- _Required action_: Every line from the top of the material through the line holding "Aim: find out" should be copied exactly, and only those lines.

- _Data_:
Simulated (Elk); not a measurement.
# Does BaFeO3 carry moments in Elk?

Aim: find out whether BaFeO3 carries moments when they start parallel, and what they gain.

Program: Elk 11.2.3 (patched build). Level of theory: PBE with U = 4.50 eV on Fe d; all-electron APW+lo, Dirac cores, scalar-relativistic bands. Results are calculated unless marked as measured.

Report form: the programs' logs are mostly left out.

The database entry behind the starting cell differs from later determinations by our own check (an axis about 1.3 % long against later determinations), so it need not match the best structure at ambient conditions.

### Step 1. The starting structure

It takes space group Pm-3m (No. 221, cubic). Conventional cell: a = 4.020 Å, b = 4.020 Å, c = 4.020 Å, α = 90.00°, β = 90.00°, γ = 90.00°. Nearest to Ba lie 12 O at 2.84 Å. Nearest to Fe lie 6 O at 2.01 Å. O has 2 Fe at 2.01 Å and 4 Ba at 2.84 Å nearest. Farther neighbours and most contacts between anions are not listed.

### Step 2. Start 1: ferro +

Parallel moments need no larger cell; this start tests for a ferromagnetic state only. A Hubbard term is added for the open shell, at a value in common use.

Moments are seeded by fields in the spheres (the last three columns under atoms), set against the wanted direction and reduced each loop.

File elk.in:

- _Exercise answer_:
Simulated (Elk); not a measurement.
# Does BaFeO3 carry moments in Elk?

Aim: find out whether BaFeO3 carries moments when they start parallel, and what they gain.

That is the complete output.